Requirement:
All lines from the first one in the listing below to the one holding "## Photoelectron survey of Cs₂KYCl₆", inclusive, are to be copied exactly.

▶

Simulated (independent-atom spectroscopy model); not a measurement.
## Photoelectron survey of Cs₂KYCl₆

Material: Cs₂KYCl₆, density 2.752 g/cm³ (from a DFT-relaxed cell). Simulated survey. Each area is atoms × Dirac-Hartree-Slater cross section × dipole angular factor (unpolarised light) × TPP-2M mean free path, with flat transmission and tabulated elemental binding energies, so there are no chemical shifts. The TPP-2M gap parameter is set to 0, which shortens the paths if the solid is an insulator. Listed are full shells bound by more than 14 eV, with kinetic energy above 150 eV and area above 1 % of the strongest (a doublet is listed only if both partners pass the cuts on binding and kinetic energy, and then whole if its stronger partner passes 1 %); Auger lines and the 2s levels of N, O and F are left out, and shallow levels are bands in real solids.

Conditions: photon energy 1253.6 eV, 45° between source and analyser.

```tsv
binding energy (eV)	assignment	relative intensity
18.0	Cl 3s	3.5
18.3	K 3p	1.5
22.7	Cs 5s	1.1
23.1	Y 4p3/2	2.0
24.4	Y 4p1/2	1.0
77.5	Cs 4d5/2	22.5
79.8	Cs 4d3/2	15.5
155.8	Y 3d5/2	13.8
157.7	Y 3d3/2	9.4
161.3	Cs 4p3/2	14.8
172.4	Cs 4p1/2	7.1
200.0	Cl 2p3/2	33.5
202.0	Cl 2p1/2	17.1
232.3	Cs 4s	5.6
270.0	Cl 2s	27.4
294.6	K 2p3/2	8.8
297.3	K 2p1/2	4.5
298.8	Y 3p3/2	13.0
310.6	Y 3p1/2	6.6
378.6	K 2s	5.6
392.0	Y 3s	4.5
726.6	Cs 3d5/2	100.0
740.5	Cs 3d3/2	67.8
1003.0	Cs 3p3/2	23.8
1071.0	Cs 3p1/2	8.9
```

◀

Exercise answer:
Simulated (independent-atom spectroscopy model); not a measurement.
## Photoelectron survey of Cs₂KYCl₆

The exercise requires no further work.